Assigned task: Starting at the top of the entries below, set down every line exactly, please, until you reach the line with "Computed valence pseudo-density", which is included too.

══ Data section

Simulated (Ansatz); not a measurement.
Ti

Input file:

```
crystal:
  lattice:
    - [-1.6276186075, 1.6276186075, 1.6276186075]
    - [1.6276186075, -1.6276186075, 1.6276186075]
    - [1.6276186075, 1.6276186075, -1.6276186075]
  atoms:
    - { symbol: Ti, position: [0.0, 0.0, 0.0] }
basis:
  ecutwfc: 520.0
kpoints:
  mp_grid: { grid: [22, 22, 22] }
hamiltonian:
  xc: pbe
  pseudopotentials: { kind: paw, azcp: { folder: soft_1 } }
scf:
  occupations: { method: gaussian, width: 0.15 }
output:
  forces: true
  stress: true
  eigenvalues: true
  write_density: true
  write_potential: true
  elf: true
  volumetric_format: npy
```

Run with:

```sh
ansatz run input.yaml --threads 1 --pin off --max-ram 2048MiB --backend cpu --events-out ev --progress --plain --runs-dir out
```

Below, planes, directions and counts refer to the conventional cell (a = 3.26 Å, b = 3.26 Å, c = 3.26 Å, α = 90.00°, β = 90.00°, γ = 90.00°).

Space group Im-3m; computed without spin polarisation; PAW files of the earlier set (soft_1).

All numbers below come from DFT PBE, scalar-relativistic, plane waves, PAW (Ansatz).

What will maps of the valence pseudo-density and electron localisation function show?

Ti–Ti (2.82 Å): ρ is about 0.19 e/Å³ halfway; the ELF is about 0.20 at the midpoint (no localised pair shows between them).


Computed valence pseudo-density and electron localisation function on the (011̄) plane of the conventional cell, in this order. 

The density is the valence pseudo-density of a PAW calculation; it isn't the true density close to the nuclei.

════

Solution:
Simulated (Ansatz); not a measurement.
Ti

Input file:

```
crystal:
  lattice:
    - [-1.6276186075, 1.6276186075, 1.6276186075]
    - [1.6276186075, -1.6276186075, 1.6276186075]
    - [1.6276186075, 1.6276186075, -1.6276186075]
  atoms:
    - { symbol: Ti, position: [0.0, 0.0, 0.0] }
basis:
  ecutwfc: 520.0
kpoints:
  mp_grid: { grid: [22, 22, 22] }
hamiltonian:
  xc: pbe
  pseudopotentials: { kind: paw, azcp: { folder: soft_1 } }
scf:
  occupations: { method: gaussian, width: 0.15 }
output:
  forces: true
  stress: true
  eigenvalues: true
  write_density: true
  write_potential: true
  elf: true
  volumetric_format: npy
```

Run with:

```sh
ansatz run input.yaml --threads 1 --pin off --max-ram 2048MiB --backend cpu --events-out ev --progress --plain --runs-dir out
```

Below, planes, directions and counts refer to the conventional cell (a = 3.26 Å, b = 3.26 Å, c = 3.26 Å, α = 90.00°, β = 90.00°, γ = 90.00°).

Space group Im-3m; computed without spin polarisation; PAW files of the earlier set (soft_1).

All numbers below come from DFT PBE, scalar-relativistic, plane waves, PAW (Ansatz).

What will maps of the valence pseudo-density and electron localisation function show?

Ti–Ti (2.82 Å): ρ is about 0.19 e/Å³ halfway; the ELF is about 0.20 at the midpoint (no localised pair shows between them).


Computed valence pseudo-density and electron localisation function on the (011̄) plane of the conventional cell, in this order. 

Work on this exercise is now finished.